◆ REQUIREMENT
Could you output the entire listing without altering anything?

◆ SOURCE DATA
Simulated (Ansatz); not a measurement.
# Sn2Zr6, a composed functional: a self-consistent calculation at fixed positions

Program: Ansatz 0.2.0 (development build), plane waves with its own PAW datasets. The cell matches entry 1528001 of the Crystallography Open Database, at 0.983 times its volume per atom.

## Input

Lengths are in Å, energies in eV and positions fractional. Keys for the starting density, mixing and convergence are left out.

◆ WRITTEN SOLUTION
Simulated (Ansatz); not a measurement.
# Sn2Zr6, a composed functional: a self-consistent calculation at fixed positions

Program: Ansatz 0.2.0 (development build), plane waves with its own PAW datasets. The cell matches entry 1528001 of the Crystallography Open Database, at 0.983 times its volume per atom.

## Input

Lengths are in Å, energies in eV and positions fractional. Keys for the starting density, mixing and convergence are left out.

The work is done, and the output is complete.